## Required action
How do the lines below between the ones holding "Where does the" and "level, run 2**", inclusive, read? Give them again exactly, with no other lines.

## Given records
=== Begin Enclosure ===

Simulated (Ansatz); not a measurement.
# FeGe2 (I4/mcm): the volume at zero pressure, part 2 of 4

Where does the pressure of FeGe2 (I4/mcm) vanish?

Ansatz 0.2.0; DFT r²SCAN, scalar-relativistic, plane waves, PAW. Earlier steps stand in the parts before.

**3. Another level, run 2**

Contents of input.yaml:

=== End Enclosure ===

## Response box
Where does the pressure of FeGe2 (I4/mcm) vanish?

Ansatz 0.2.0; DFT r²SCAN, scalar-relativistic, plane waves, PAW. Earlier steps stand in the parts before.

**3. Another level, run 2**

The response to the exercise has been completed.